* _Records shown_:
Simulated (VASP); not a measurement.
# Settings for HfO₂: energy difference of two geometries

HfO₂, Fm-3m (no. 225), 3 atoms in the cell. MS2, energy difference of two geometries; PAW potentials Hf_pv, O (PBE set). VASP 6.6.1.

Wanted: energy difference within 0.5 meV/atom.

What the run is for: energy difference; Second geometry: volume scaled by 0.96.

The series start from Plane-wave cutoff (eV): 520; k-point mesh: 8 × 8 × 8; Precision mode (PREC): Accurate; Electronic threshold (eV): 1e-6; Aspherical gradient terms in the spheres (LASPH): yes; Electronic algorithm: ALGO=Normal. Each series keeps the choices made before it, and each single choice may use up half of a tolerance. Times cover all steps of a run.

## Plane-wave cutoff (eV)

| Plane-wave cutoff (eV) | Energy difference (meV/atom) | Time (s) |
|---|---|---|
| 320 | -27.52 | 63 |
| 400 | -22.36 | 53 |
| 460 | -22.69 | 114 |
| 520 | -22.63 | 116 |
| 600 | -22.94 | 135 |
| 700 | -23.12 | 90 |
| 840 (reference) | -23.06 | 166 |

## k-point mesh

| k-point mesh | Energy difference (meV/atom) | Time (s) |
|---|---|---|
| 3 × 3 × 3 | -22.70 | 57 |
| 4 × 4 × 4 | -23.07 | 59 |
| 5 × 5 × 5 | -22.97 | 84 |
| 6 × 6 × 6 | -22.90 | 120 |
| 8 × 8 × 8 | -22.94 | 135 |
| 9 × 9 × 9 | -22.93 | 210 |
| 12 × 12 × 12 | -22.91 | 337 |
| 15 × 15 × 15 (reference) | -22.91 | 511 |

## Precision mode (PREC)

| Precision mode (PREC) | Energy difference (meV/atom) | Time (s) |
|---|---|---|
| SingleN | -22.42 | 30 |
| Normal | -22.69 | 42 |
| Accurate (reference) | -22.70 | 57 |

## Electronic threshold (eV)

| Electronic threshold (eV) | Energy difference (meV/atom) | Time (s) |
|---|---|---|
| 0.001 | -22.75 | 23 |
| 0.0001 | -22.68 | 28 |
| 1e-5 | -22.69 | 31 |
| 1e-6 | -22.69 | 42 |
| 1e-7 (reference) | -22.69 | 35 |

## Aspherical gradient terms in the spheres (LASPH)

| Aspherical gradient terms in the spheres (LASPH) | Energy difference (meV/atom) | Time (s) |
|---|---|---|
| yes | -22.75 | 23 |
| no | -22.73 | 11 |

* _Brief_: Restate verbatim the first line above and all lines after it through the line containing "What the run"; omit the rest.

* _Exercise answer_:
Simulated (VASP); not a measurement.
# Settings for HfO₂: energy difference of two geometries

HfO₂, Fm-3m (no. 225), 3 atoms in the cell. MS2, energy difference of two geometries; PAW potentials Hf_pv, O (PBE set). VASP 6.6.1.

Wanted: energy difference within 0.5 meV/atom.

What the run is for: energy difference; Second geometry: volume scaled by 0.96.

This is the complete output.